(Data provided)
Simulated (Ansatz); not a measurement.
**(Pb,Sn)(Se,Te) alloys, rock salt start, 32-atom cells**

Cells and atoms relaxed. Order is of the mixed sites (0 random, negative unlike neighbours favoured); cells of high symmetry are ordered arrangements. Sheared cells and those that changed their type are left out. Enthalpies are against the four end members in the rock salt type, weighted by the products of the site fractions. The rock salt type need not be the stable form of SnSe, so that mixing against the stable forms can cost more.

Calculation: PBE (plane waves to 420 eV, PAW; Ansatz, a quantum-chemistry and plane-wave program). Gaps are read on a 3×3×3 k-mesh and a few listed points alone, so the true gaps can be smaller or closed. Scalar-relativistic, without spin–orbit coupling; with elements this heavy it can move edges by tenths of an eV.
(End Data provided)

#### Assignment
Quote the listing above from its first line to the line with "Cells and atoms", inclusive, and add nothing.

#### Expected answer
Simulated (Ansatz); not a measurement.
**(Pb,Sn)(Se,Te) alloys, rock salt start, 32-atom cells**

Cells and atoms relaxed. Order is of the mixed sites (0 random, negative unlike neighbours favoured); cells of high symmetry are ordered arrangements. Sheared cells and those that changed their type are left out. Enthalpies are against the four end members in the rock salt type, weighted by the products of the site fractions. The rock salt type need not be the stable form of SnSe, so that mixing against the stable forms can cost more.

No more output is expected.